- Given records:
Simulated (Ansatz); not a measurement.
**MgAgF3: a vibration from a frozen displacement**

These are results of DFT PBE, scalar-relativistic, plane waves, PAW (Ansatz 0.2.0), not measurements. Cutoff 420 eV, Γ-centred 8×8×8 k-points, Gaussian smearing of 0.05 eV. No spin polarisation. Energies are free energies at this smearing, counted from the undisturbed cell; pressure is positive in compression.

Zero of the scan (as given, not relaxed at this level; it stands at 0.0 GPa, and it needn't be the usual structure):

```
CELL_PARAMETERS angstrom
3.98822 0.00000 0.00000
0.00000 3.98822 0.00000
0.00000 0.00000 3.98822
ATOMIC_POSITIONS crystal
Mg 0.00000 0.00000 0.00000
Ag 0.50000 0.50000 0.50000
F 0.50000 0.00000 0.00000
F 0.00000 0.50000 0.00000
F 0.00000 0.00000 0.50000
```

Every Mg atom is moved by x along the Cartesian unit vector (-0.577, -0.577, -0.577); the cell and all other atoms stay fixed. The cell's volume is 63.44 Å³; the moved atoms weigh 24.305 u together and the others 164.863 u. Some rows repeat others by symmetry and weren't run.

- Assigned task: Take the entries above and repeat them. Alter nothing.

- Problem solution:
Simulated (Ansatz); not a measurement.
**MgAgF3: a vibration from a frozen displacement**

These are results of DFT PBE, scalar-relativistic, plane waves, PAW (Ansatz 0.2.0), not measurements. Cutoff 420 eV, Γ-centred 8×8×8 k-points, Gaussian smearing of 0.05 eV. No spin polarisation. Energies are free energies at this smearing, counted from the undisturbed cell; pressure is positive in compression.

Zero of the scan (as given, not relaxed at this level; it stands at 0.0 GPa, and it needn't be the usual structure):

```
CELL_PARAMETERS angstrom
3.98822 0.00000 0.00000
0.00000 3.98822 0.00000
0.00000 0.00000 3.98822
ATOMIC_POSITIONS crystal
Mg 0.00000 0.00000 0.00000
Ag 0.50000 0.50000 0.50000
F 0.50000 0.00000 0.00000
F 0.00000 0.50000 0.00000
F 0.00000 0.00000 0.50000
```

Every Mg atom is moved by x along the Cartesian unit vector (-0.577, -0.577, -0.577); the cell and all other atoms stay fixed. The cell's volume is 63.44 Å³; the moved atoms weigh 24.305 u together and the others 164.863 u. Some rows repeat others by symmetry and weren't run.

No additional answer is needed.